Find the line containing "the energy falls" in the records below. Copy exactly that line and each one after it, ending at the line containing "component (eV/Å) |", and nothing more.

Data excerpts: Begin
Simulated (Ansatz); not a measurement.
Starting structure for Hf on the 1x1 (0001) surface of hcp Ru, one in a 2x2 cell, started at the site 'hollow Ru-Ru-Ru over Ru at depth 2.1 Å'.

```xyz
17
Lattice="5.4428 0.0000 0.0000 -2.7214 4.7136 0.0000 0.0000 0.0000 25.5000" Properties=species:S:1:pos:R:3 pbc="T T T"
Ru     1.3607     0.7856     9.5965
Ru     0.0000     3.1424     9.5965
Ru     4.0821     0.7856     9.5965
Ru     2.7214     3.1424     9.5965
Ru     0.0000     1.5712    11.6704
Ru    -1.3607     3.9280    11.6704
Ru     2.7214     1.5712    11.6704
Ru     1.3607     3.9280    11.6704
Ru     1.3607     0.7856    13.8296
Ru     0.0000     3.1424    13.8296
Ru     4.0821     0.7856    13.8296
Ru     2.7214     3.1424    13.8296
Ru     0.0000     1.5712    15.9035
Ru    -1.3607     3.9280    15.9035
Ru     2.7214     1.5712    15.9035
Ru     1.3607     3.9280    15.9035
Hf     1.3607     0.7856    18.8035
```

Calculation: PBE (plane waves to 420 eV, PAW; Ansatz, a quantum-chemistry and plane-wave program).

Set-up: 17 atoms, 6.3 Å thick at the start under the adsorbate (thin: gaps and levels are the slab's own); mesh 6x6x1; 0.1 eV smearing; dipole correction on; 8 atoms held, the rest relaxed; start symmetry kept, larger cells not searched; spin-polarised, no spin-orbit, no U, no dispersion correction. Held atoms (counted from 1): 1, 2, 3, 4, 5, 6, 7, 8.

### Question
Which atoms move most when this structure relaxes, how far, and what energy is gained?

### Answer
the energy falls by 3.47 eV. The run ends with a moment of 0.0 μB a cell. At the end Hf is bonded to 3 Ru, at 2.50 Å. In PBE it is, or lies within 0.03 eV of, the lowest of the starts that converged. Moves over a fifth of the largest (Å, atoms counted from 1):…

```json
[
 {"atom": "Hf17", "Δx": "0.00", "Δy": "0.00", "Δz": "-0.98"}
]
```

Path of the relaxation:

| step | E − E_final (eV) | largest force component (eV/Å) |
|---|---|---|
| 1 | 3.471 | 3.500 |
Data excerpts: End

:: Exercise answer ::
the energy falls by 3.47 eV. The run ends with a moment of 0.0 μB a cell. At the end Hf is bonded to 3 Ru, at 2.50 Å. In PBE it is, or lies within 0.03 eV of, the lowest of the starts that converged. Moves over a fifth of the largest (Å, atoms counted from 1):…

```json
[
 {"atom": "Hf17", "Δx": "0.00", "Δy": "0.00", "Δz": "-0.98"}
]
```

Path of the relaxation:

| step | E − E_final (eV) | largest force component (eV/Å) |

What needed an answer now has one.